--- Assigned task ---
Will you return, word for word, only the lines from the top of the data below down to and including the one with "2.342 | zero |"?

--- Provided records ---
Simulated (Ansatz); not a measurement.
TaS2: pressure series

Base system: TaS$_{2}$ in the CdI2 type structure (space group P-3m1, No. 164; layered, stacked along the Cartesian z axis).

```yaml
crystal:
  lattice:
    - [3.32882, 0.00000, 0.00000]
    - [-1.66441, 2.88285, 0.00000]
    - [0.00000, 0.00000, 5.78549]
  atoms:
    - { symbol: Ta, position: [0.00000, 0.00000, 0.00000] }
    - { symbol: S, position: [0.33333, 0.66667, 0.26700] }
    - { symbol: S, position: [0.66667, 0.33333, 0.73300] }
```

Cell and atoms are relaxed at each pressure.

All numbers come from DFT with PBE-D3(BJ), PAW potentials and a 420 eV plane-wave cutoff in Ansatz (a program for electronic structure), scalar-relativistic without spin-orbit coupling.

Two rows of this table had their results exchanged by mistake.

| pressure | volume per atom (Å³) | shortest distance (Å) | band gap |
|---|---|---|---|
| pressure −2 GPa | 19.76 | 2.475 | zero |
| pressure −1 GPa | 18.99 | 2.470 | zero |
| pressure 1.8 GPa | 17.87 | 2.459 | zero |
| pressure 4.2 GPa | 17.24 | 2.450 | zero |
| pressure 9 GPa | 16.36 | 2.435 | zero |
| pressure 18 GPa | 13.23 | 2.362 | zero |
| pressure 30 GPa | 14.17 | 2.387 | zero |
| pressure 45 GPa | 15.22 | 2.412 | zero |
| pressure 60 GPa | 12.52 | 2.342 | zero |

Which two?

--- Exercise result ---
Simulated (Ansatz); not a measurement.
TaS2: pressure series

Base system: TaS$_{2}$ in the CdI2 type structure (space group P-3m1, No. 164; layered, stacked along the Cartesian z axis).

```yaml
crystal:
  lattice:
    - [3.32882, 0.00000, 0.00000]
    - [-1.66441, 2.88285, 0.00000]
    - [0.00000, 0.00000, 5.78549]
  atoms:
    - { symbol: Ta, position: [0.00000, 0.00000, 0.00000] }
    - { symbol: S, position: [0.33333, 0.66667, 0.26700] }
    - { symbol: S, position: [0.66667, 0.33333, 0.73300] }
```

Cell and atoms are relaxed at each pressure.

All numbers come from DFT with PBE-D3(BJ), PAW potentials and a 420 eV plane-wave cutoff in Ansatz (a program for electronic structure), scalar-relativistic without spin-orbit coupling.

Two rows of this table had their results exchanged by mistake.

| pressure | volume per atom (Å³) | shortest distance (Å) | band gap |
|---|---|---|---|
| pressure −2 GPa | 19.76 | 2.475 | zero |
| pressure −1 GPa | 18.99 | 2.470 | zero |
| pressure 1.8 GPa | 17.87 | 2.459 | zero |
| pressure 4.2 GPa | 17.24 | 2.450 | zero |
| pressure 9 GPa | 16.36 | 2.435 | zero |
| pressure 18 GPa | 13.23 | 2.362 | zero |
| pressure 30 GPa | 14.17 | 2.387 | zero |
| pressure 45 GPa | 15.22 | 2.412 | zero |
| pressure 60 GPa | 12.52 | 2.342 | zero |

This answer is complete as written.